------------------------------------------------------------------------

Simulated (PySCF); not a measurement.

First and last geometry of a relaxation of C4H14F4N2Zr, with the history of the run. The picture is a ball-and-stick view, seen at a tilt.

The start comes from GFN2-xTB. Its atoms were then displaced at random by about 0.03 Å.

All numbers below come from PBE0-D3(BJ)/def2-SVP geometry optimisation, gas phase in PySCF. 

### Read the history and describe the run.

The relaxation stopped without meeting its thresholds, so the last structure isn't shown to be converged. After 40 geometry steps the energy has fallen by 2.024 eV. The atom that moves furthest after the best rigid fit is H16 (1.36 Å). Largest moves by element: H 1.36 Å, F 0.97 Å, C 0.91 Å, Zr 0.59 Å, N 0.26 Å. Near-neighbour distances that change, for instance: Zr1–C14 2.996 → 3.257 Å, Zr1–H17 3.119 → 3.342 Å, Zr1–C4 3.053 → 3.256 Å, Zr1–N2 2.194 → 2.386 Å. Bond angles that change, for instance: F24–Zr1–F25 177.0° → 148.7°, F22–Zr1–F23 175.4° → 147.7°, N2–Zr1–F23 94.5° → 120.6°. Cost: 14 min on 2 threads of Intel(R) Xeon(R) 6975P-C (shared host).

------------------------------------------------------------------------

Print all of the entries exactly, leaving nothing out.

Written solution
Simulated (PySCF); not a measurement.

First and last geometry of a relaxation of C4H14F4N2Zr, with the history of the run. The picture is a ball-and-stick view, seen at a tilt.

The start comes from GFN2-xTB. Its atoms were then displaced at random by about 0.03 Å.

All numbers below come from PBE0-D3(BJ)/def2-SVP geometry optimisation, gas phase in PySCF. 

### Read the history and describe the run.

The relaxation stopped without meeting its thresholds, so the last structure isn't shown to be converged. After 40 geometry steps the energy has fallen by 2.024 eV. The atom that moves furthest after the best rigid fit is H16 (1.36 Å). Largest moves by element: H 1.36 Å, F 0.97 Å, C 0.91 Å, Zr 0.59 Å, N 0.26 Å. Near-neighbour distances that change, for instance: Zr1–C14 2.996 → 3.257 Å, Zr1–H17 3.119 → 3.342 Å, Zr1–C4 3.053 → 3.256 Å, Zr1–N2 2.194 → 2.386 Å. Bond angles that change, for instance: F24–Zr1–F25 177.0° → 148.7°, F22–Zr1–F23 175.4° → 147.7°, N2–Zr1–F23 94.5° → 120.6°. Cost: 14 min on 2 threads of Intel(R) Xeon(R) 6975P-C (shared host).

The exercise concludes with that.